Exercise | Please write out each entry exactly as it appears.

+ + +

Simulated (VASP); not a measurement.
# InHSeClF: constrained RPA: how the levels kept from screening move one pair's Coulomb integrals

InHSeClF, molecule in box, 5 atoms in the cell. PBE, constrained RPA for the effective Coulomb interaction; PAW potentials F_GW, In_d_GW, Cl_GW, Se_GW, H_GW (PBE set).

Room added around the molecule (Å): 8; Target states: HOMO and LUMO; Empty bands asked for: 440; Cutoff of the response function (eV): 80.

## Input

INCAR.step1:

+ + +

Response area |
Simulated (VASP); not a measurement.
# InHSeClF: constrained RPA: how the levels kept from screening move one pair's Coulomb integrals

InHSeClF, molecule in box, 5 atoms in the cell. PBE, constrained RPA for the effective Coulomb interaction; PAW potentials F_GW, In_d_GW, Cl_GW, Se_GW, H_GW (PBE set).

Room added around the molecule (Å): 8; Target states: HOMO and LUMO; Empty bands asked for: 440; Cutoff of the response function (eV): 80.

## Input

INCAR.step1:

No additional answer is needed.